==================================================
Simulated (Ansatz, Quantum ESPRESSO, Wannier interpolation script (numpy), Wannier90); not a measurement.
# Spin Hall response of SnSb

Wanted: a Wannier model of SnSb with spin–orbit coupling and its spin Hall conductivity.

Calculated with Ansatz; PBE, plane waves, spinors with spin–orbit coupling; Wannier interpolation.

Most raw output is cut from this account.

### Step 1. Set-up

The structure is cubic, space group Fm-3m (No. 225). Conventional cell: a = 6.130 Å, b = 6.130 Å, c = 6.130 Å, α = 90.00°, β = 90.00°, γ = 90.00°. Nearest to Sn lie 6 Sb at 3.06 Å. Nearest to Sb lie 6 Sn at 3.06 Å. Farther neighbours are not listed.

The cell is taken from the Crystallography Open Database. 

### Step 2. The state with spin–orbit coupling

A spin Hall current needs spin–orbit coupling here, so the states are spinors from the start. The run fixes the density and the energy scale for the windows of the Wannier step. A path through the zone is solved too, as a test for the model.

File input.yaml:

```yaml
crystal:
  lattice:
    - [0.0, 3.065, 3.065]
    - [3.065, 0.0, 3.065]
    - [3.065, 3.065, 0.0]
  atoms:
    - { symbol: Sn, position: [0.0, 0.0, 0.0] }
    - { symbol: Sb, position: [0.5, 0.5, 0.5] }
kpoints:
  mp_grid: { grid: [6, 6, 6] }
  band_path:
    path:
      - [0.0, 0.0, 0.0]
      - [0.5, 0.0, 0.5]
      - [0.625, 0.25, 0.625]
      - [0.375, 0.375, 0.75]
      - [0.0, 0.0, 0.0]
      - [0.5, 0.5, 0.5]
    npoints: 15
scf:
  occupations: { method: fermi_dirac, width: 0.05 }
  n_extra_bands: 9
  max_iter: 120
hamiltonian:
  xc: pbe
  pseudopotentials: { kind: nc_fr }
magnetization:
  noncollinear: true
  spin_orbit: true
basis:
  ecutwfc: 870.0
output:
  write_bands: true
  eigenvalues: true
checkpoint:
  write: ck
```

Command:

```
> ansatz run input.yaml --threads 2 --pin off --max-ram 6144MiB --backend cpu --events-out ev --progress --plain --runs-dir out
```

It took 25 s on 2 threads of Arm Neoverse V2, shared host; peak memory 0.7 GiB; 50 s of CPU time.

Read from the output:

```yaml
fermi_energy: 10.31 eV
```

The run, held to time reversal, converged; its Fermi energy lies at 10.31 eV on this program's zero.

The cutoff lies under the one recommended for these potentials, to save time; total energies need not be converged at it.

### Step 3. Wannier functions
==================================================

◆ TASK ITEM ◆
Begin with the first line of the listing and copy exactly through the line that contains "Wanted: a Wannier", please, keeping both ends and leaving out everything after.

◆ TASK RESULT ◆
Simulated (Ansatz, Quantum ESPRESSO, Wannier interpolation script (numpy), Wannier90); not a measurement.
# Spin Hall response of SnSb

Wanted: a Wannier model of SnSb with spin–orbit coupling and its spin Hall conductivity.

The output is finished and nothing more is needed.